[THE DATA — start]
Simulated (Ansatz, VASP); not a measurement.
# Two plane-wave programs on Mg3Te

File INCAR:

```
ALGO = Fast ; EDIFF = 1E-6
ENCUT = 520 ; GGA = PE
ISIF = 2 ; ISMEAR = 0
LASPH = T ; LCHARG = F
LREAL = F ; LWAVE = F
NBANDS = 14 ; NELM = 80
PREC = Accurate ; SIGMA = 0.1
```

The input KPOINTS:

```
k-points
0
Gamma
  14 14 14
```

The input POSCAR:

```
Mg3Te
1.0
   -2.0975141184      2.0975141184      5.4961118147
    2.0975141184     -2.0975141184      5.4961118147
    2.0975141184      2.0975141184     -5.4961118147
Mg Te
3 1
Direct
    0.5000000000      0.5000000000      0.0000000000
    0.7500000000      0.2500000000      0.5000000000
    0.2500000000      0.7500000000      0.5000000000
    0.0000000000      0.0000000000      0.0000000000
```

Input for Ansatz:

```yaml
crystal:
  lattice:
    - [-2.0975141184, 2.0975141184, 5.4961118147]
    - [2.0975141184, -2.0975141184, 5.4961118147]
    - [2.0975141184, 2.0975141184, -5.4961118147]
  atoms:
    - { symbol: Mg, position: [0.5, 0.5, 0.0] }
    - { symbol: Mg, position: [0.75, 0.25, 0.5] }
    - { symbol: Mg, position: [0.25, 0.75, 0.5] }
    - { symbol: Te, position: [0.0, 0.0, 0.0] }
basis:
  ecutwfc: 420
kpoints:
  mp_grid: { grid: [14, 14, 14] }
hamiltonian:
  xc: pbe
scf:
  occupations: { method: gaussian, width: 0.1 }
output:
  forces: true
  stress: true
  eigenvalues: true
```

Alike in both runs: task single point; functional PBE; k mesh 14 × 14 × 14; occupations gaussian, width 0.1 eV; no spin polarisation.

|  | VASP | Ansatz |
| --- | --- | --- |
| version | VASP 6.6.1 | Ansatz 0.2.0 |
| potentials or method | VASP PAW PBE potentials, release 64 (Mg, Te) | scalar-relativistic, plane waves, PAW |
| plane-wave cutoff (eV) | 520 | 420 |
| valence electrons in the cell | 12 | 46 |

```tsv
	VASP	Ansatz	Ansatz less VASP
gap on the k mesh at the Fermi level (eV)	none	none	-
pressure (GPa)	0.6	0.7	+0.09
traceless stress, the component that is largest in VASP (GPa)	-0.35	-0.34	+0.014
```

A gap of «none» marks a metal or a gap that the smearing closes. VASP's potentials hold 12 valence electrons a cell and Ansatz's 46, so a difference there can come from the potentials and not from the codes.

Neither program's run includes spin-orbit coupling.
[THE DATA — finish]

All that belongs in your answer is the stretch of entries above from the line with "Ansatz 0.2.0 |" through the line with "from the codes.", printed exactly.

| version | VASP 6.6.1 | Ansatz 0.2.0 |
| potentials or method | VASP PAW PBE potentials, release 64 (Mg, Te) | scalar-relativistic, plane waves, PAW |
| plane-wave cutoff (eV) | 520 | 420 |
| valence electrons in the cell | 12 | 46 |

```tsv
	VASP	Ansatz	Ansatz less VASP
gap on the k mesh at the Fermi level (eV)	none	none	-
pressure (GPa)	0.6	0.7	+0.09
traceless stress, the component that is largest in VASP (GPa)	-0.35	-0.34	+0.014
```

A gap of «none» marks a metal or a gap that the smearing closes. VASP's potentials hold 12 valence electrons a cell and Ansatz's 46, so a difference there can come from the potentials and not from the codes.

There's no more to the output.